## Required action
Return the lines below exactly, from the first one through the line that has "## (6) Self-consistent run". Leave out everything after it.

Start of Extracted records

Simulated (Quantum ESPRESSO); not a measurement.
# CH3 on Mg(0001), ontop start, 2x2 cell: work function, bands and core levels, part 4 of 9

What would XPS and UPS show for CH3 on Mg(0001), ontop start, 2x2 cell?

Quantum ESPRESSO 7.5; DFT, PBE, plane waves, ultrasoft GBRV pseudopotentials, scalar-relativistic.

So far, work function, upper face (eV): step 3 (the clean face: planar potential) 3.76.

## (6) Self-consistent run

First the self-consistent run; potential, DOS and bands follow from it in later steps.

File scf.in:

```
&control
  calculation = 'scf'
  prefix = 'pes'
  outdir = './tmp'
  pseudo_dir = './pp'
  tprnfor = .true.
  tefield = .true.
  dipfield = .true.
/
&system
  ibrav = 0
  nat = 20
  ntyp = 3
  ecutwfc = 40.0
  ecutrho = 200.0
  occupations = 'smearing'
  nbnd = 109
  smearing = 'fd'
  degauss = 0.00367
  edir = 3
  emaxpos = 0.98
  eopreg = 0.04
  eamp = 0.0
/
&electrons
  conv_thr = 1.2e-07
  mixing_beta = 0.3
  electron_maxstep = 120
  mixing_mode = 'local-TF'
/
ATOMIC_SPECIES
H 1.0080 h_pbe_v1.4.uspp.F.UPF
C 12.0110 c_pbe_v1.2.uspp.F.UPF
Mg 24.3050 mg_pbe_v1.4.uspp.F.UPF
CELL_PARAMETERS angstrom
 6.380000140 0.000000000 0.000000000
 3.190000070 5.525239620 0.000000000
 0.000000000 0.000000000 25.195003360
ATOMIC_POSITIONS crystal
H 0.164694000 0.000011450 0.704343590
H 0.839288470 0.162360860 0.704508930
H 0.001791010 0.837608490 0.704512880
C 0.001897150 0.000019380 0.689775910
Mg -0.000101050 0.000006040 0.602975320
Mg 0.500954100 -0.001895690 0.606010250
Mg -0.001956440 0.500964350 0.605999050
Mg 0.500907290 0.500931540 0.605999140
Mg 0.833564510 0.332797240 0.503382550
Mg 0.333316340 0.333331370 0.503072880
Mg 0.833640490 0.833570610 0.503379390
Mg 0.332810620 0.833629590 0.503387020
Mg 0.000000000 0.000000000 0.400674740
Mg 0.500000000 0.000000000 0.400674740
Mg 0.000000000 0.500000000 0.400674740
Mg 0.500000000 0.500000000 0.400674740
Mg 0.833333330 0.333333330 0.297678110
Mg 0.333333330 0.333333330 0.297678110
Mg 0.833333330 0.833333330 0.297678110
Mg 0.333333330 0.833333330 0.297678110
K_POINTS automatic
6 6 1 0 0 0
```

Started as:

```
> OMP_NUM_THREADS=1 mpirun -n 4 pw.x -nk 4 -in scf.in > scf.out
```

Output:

End of Extracted records

## Task solution
Simulated (Quantum ESPRESSO); not a measurement.
# CH3 on Mg(0001), ontop start, 2x2 cell: work function, bands and core levels, part 4 of 9

What would XPS and UPS show for CH3 on Mg(0001), ontop start, 2x2 cell?

Quantum ESPRESSO 7.5; DFT, PBE, plane waves, ultrasoft GBRV pseudopotentials, scalar-relativistic.

So far, work function, upper face (eV): step 3 (the clean face: planar potential) 3.76.

## (6) Self-consistent run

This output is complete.